━━ Data listing ━━

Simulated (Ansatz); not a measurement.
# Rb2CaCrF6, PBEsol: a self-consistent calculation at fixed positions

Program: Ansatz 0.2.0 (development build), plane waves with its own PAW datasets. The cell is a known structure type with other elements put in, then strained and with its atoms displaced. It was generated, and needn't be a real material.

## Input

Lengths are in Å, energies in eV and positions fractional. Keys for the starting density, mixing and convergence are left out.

━━━

> Action item
Print out the whole of the material above exactly as it stands.

> Answer section
Simulated (Ansatz); not a measurement.
# Rb2CaCrF6, PBEsol: a self-consistent calculation at fixed positions

Program: Ansatz 0.2.0 (development build), plane waves with its own PAW datasets. The cell is a known structure type with other elements put in, then strained and with its atoms displaced. It was generated, and needn't be a real material.

## Input

Lengths are in Å, energies in eV and positions fractional. Keys for the starting density, mixing and convergence are left out.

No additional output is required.